▸ Dataset content
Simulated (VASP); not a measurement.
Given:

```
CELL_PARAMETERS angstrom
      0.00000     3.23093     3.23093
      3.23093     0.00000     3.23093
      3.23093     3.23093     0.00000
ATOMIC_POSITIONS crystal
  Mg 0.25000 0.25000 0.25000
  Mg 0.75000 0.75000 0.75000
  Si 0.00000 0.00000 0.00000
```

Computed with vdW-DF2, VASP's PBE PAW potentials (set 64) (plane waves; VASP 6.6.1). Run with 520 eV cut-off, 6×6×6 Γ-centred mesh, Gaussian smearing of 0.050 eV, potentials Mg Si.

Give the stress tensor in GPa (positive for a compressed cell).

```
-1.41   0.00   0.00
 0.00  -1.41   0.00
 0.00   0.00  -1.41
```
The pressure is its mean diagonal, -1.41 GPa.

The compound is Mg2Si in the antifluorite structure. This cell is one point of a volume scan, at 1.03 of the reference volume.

▸ Work item
Give all of the lines above again, exactly as they are.

▸ Written solution
Simulated (VASP); not a measurement.
Given:

```
CELL_PARAMETERS angstrom
      0.00000     3.23093     3.23093
      3.23093     0.00000     3.23093
      3.23093     3.23093     0.00000
ATOMIC_POSITIONS crystal
  Mg 0.25000 0.25000 0.25000
  Mg 0.75000 0.75000 0.75000
  Si 0.00000 0.00000 0.00000
```

Computed with vdW-DF2, VASP's PBE PAW potentials (set 64) (plane waves; VASP 6.6.1). Run with 520 eV cut-off, 6×6×6 Γ-centred mesh, Gaussian smearing of 0.050 eV, potentials Mg Si.

Give the stress tensor in GPa (positive for a compressed cell).

```
-1.41   0.00   0.00
 0.00  -1.41   0.00
 0.00   0.00  -1.41
```
The pressure is its mean diagonal, -1.41 GPa.

The compound is Mg2Si in the antifluorite structure. This cell is one point of a volume scan, at 1.03 of the reference volume.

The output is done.